§ Work request
What is needed here is an exact copy of all the data.

§ Listed records
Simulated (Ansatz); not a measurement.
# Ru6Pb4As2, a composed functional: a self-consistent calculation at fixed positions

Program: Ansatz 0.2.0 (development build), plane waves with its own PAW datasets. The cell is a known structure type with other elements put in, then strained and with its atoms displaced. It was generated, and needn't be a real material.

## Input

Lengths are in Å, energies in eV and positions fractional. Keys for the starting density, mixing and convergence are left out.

§ Task output
Simulated (Ansatz); not a measurement.
# Ru6Pb4As2, a composed functional: a self-consistent calculation at fixed positions

Program: Ansatz 0.2.0 (development build), plane waves with its own PAW datasets. The cell is a known structure type with other elements put in, then strained and with its atoms displaced. It was generated, and needn't be a real material.

## Input

Lengths are in Å, energies in eV and positions fractional. Keys for the starting density, mixing and convergence are left out.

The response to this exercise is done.